• [ASSIGNMENT] Write out exactly the first lines of the listing, ending on the line that contains "Charge 0, spin multiplicity 1.".

──────── DATASET CONTENT

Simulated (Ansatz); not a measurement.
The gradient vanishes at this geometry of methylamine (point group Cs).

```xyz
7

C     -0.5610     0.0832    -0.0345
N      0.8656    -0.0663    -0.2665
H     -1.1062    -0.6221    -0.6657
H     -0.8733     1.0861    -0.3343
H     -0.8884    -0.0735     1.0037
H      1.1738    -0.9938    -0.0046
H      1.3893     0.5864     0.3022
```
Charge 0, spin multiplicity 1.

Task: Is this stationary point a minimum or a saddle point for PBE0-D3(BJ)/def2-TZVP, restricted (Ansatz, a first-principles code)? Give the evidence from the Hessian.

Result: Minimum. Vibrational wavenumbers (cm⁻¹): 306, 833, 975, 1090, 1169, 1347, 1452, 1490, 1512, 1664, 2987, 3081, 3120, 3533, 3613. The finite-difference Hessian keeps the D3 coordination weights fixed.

────────────────

• [YOUR RESPONSE]
Simulated (Ansatz); not a measurement.
The gradient vanishes at this geometry of methylamine (point group Cs).

```xyz
7

C     -0.5610     0.0832    -0.0345
N      0.8656    -0.0663    -0.2665
H     -1.1062    -0.6221    -0.6657
H     -0.8733     1.0861    -0.3343
H     -0.8884    -0.0735     1.0037
H      1.1738    -0.9938    -0.0046
H      1.3893     0.5864     0.3022
```
Charge 0, spin multiplicity 1.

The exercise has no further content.